◆ **Exercise**:
Transcribe the whole listing exactly.

◆ **Given records**:
*-*-*

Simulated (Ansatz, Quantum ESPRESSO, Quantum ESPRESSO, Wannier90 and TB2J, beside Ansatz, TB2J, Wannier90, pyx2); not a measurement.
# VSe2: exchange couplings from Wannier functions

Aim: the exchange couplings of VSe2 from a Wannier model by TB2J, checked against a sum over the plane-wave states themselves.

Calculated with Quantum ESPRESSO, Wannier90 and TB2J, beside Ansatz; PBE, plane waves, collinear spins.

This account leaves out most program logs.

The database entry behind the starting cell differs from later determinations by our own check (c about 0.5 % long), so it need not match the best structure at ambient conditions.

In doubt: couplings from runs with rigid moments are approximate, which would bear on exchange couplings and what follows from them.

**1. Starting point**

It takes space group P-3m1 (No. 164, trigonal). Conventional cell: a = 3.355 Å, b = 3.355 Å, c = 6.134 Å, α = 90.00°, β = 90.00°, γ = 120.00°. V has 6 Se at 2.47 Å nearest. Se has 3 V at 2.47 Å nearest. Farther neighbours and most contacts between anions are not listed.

*-*-*

◆ **Task solution**:
Simulated (Ansatz, Quantum ESPRESSO, Quantum ESPRESSO, Wannier90 and TB2J, beside Ansatz, TB2J, Wannier90, pyx2); not a measurement.
# VSe2: exchange couplings from Wannier functions

Aim: the exchange couplings of VSe2 from a Wannier model by TB2J, checked against a sum over the plane-wave states themselves.

Calculated with Quantum ESPRESSO, Wannier90 and TB2J, beside Ansatz; PBE, plane waves, collinear spins.

This account leaves out most program logs.

The database entry behind the starting cell differs from later determinations by our own check (c about 0.5 % long), so it need not match the best structure at ambient conditions.

In doubt: couplings from runs with rigid moments are approximate, which would bear on exchange couplings and what follows from them.

**1. Starting point**

It takes space group P-3m1 (No. 164, trigonal). Conventional cell: a = 3.355 Å, b = 3.355 Å, c = 6.134 Å, α = 90.00°, β = 90.00°, γ = 120.00°. V has 6 Se at 2.47 Å nearest. Se has 3 V at 2.47 Å nearest. Farther neighbours and most contacts between anions are not listed.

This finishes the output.